──────
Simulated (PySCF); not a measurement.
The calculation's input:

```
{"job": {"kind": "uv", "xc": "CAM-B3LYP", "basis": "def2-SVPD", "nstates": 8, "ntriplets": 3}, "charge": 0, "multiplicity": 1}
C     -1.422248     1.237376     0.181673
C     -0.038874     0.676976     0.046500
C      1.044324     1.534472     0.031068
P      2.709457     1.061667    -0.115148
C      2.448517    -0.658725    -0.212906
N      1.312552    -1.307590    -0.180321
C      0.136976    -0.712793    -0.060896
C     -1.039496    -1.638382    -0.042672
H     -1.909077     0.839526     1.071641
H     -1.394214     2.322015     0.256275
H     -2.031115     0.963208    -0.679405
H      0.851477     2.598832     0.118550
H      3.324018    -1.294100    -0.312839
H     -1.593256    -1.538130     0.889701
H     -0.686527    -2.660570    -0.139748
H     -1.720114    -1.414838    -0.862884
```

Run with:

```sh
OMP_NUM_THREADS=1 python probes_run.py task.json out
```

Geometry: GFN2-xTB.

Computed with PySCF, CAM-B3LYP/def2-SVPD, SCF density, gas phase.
──────

#### [Assignment]
Return everything in the records. Keep each line exactly as written.

#### [Expected answer]
Simulated (PySCF); not a measurement.
The calculation's input:

```
{"job": {"kind": "uv", "xc": "CAM-B3LYP", "basis": "def2-SVPD", "nstates": 8, "ntriplets": 3}, "charge": 0, "multiplicity": 1}
C     -1.422248     1.237376     0.181673
C     -0.038874     0.676976     0.046500
C      1.044324     1.534472     0.031068
P      2.709457     1.061667    -0.115148
C      2.448517    -0.658725    -0.212906
N      1.312552    -1.307590    -0.180321
C      0.136976    -0.712793    -0.060896
C     -1.039496    -1.638382    -0.042672
H     -1.909077     0.839526     1.071641
H     -1.394214     2.322015     0.256275
H     -2.031115     0.963208    -0.679405
H      0.851477     2.598832     0.118550
H      3.324018    -1.294100    -0.312839
H     -1.593256    -1.538130     0.889701
H     -0.686527    -2.660570    -0.139748
H     -1.720114    -1.414838    -0.862884
```

Run with:

```sh
OMP_NUM_THREADS=1 python probes_run.py task.json out
```

Geometry: GFN2-xTB.

Computed with PySCF, CAM-B3LYP/def2-SVPD, SCF density, gas phase.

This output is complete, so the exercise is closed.